++++++++++++++++++++

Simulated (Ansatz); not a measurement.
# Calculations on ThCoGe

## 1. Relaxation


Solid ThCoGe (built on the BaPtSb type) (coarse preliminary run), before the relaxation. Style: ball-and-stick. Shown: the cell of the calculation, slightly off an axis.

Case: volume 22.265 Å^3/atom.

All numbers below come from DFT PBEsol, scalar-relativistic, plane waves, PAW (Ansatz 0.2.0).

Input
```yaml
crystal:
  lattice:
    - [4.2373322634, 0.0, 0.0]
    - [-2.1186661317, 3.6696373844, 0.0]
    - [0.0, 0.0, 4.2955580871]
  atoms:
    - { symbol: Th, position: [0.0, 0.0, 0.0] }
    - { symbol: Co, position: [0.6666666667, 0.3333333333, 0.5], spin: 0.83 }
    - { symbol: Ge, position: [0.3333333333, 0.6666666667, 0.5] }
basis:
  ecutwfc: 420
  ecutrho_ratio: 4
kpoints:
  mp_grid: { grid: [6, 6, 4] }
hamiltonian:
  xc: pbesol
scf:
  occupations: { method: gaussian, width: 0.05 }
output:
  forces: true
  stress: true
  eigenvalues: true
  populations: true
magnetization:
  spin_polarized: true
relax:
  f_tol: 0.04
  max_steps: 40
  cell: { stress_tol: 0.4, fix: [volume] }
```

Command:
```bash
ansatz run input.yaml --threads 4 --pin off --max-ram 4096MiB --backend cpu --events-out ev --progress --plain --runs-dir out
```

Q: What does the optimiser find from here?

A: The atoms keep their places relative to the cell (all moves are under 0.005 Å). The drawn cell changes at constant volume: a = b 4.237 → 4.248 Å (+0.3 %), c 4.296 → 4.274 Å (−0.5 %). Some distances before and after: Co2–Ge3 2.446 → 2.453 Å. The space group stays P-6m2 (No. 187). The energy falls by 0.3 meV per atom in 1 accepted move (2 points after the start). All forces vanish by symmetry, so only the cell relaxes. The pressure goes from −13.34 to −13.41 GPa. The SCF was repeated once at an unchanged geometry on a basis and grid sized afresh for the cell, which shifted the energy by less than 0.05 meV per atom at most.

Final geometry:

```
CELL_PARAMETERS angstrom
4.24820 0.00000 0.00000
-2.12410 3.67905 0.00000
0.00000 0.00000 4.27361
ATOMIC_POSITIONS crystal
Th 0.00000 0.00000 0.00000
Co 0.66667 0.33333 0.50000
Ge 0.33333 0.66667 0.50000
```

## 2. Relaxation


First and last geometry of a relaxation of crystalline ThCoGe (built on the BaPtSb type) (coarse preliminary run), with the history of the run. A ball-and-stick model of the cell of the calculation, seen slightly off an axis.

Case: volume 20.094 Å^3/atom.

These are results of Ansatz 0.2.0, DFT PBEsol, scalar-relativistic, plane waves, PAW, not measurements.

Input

++++++++++++++++++++

= BRIEF =
Output each line of the records above exactly, beginning at the first, and stop once the line containing "Q: What does the optimiser find from here?" has been output.

= EXERCISE RESULT =
Simulated (Ansatz); not a measurement.
# Calculations on ThCoGe

## 1. Relaxation


Solid ThCoGe (built on the BaPtSb type) (coarse preliminary run), before the relaxation. Style: ball-and-stick. Shown: the cell of the calculation, slightly off an axis.

Case: volume 22.265 Å^3/atom.

All numbers below come from DFT PBEsol, scalar-relativistic, plane waves, PAW (Ansatz 0.2.0).

Input
```yaml
crystal:
  lattice:
    - [4.2373322634, 0.0, 0.0]
    - [-2.1186661317, 3.6696373844, 0.0]
    - [0.0, 0.0, 4.2955580871]
  atoms:
    - { symbol: Th, position: [0.0, 0.0, 0.0] }
    - { symbol: Co, position: [0.6666666667, 0.3333333333, 0.5], spin: 0.83 }
    - { symbol: Ge, position: [0.3333333333, 0.6666666667, 0.5] }
basis:
  ecutwfc: 420
  ecutrho_ratio: 4
kpoints:
  mp_grid: { grid: [6, 6, 4] }
hamiltonian:
  xc: pbesol
scf:
  occupations: { method: gaussian, width: 0.05 }
output:
  forces: true
  stress: true
  eigenvalues: true
  populations: true
magnetization:
  spin_polarized: true
relax:
  f_tol: 0.04
  max_steps: 40
  cell: { stress_tol: 0.4, fix: [volume] }
```

Command:
```bash
ansatz run input.yaml --threads 4 --pin off --max-ram 4096MiB --backend cpu --events-out ev --progress --plain --runs-dir out
```

Q: What does the optimiser find from here?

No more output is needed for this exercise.